REQUIRED ACTION:
The answer should match the records character for character.

DATA:
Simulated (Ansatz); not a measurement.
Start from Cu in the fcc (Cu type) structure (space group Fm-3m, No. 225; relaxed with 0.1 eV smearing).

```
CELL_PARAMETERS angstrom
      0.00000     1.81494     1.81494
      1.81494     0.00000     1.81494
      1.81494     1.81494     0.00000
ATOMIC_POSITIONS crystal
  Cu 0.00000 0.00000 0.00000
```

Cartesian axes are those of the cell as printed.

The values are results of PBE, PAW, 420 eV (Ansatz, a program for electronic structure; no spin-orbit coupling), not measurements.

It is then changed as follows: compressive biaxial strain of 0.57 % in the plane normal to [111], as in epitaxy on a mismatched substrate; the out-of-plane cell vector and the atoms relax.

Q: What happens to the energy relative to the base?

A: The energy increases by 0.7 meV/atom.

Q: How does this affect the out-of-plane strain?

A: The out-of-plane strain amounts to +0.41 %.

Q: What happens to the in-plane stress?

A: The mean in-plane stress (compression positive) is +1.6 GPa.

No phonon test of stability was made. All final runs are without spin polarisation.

ANSWER SECTION:
Simulated (Ansatz); not a measurement.
Start from Cu in the fcc (Cu type) structure (space group Fm-3m, No. 225; relaxed with 0.1 eV smearing).

```
CELL_PARAMETERS angstrom
      0.00000     1.81494     1.81494
      1.81494     0.00000     1.81494
      1.81494     1.81494     0.00000
ATOMIC_POSITIONS crystal
  Cu 0.00000 0.00000 0.00000
```

Cartesian axes are those of the cell as printed.

The values are results of PBE, PAW, 420 eV (Ansatz, a program for electronic structure; no spin-orbit coupling), not measurements.

It is then changed as follows: compressive biaxial strain of 0.57 % in the plane normal to [111], as in epitaxy on a mismatched substrate; the out-of-plane cell vector and the atoms relax.

Q: What happens to the energy relative to the base?

A: The energy increases by 0.7 meV/atom.

Q: How does this affect the out-of-plane strain?

A: The out-of-plane strain amounts to +0.41 %.

Q: What happens to the in-plane stress?

A: The mean in-plane stress (compression positive) is +1.6 GPa.

No phonon test of stability was made. All final runs are without spin polarisation.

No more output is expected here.